Given data
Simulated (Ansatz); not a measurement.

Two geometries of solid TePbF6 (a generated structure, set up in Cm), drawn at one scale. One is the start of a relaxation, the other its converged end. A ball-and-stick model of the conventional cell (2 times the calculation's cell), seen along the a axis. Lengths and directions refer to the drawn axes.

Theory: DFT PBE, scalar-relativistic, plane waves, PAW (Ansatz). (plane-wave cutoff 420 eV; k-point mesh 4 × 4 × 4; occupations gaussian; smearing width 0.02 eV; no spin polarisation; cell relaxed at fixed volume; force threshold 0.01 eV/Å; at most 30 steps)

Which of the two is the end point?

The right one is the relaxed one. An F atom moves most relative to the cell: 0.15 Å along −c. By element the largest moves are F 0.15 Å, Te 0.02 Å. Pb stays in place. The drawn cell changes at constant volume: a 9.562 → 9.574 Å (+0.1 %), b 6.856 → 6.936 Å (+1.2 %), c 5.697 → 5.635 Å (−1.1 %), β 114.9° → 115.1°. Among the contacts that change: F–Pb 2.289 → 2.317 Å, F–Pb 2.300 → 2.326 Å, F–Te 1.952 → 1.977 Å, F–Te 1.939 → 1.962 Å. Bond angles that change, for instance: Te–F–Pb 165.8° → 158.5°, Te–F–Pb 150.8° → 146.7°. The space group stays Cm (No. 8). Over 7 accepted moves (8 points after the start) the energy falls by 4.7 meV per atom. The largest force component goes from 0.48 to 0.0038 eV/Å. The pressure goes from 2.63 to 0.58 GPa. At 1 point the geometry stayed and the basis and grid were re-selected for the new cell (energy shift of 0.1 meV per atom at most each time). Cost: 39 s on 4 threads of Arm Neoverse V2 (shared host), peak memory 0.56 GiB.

Work task
Your task is to quote the lines above, beginning with the first and ending with the one that holds "Which of the two is the end point?".

Exercise result
Simulated (Ansatz); not a measurement.

Two geometries of solid TePbF6 (a generated structure, set up in Cm), drawn at one scale. One is the start of a relaxation, the other its converged end. A ball-and-stick model of the conventional cell (2 times the calculation's cell), seen along the a axis. Lengths and directions refer to the drawn axes.

Theory: DFT PBE, scalar-relativistic, plane waves, PAW (Ansatz). (plane-wave cutoff 420 eV; k-point mesh 4 × 4 × 4; occupations gaussian; smearing width 0.02 eV; no spin polarisation; cell relaxed at fixed volume; force threshold 0.01 eV/Å; at most 30 steps)

Which of the two is the end point?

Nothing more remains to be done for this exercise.